**Action item:**
Your answer should be only the lines below from the one with "The layer is" to the one with "4.02 | 9.73 |", repeated exactly, ends included.

··· Dataset entries ···

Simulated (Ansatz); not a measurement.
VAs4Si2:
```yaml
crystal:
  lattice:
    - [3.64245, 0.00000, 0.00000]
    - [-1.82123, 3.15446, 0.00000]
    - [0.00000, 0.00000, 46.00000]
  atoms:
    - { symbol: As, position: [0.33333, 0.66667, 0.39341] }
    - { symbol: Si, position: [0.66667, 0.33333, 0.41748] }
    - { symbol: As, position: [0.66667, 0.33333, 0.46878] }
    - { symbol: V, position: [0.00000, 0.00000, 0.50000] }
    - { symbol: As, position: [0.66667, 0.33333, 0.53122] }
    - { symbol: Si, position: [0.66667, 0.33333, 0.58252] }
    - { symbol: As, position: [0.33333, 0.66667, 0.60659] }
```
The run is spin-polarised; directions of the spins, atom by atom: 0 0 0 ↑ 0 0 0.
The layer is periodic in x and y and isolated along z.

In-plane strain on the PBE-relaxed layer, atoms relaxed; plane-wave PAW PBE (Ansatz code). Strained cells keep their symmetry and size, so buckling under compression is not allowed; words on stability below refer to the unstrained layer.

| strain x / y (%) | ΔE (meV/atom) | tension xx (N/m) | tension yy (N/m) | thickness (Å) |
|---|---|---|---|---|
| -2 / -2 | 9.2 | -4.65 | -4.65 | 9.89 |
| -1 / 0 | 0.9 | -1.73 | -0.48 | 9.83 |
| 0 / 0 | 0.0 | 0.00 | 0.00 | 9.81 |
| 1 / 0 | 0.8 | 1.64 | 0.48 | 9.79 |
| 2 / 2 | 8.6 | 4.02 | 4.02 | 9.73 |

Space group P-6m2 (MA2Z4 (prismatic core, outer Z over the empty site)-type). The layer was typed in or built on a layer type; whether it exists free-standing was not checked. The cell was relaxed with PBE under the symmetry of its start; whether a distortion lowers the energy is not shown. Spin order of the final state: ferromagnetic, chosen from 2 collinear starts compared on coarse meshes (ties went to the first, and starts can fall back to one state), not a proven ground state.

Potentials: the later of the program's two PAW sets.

···

**Your response:**
The layer is periodic in x and y and isolated along z.

In-plane strain on the PBE-relaxed layer, atoms relaxed; plane-wave PAW PBE (Ansatz code). Strained cells keep their symmetry and size, so buckling under compression is not allowed; words on stability below refer to the unstrained layer.

| strain x / y (%) | ΔE (meV/atom) | tension xx (N/m) | tension yy (N/m) | thickness (Å) |
|---|---|---|---|---|
| -2 / -2 | 9.2 | -4.65 | -4.65 | 9.89 |
| -1 / 0 | 0.9 | -1.73 | -0.48 | 9.83 |
| 0 / 0 | 0.0 | 0.00 | 0.00 | 9.81 |
| 1 / 0 | 0.8 | 1.64 | 0.48 | 9.79 |
| 2 / 2 | 8.6 | 4.02 | 4.02 | 9.73 |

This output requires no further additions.